■ Data shown:
▶

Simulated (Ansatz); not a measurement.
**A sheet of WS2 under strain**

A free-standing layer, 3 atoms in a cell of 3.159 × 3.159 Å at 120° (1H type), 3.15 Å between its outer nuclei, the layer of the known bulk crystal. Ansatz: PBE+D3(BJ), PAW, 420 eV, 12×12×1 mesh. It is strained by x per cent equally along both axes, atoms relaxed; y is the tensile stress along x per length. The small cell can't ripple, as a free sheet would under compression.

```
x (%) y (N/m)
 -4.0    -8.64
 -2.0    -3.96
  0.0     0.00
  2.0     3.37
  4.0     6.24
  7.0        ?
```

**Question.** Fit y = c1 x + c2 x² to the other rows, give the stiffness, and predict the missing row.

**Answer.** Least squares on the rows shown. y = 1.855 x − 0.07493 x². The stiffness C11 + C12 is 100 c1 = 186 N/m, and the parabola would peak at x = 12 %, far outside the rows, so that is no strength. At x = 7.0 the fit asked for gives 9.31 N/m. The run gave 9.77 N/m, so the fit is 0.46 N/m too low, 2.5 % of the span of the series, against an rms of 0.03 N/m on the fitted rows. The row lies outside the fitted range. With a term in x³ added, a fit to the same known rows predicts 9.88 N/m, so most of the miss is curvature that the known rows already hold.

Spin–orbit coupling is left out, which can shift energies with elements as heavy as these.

◀

■ Work request:
The line containing "WS2 under strain**" marks the end. Please print exactly every line from the top of the data to it, both included, and nothing more.

■ Written response:
Simulated (Ansatz); not a measurement.
**A sheet of WS2 under strain**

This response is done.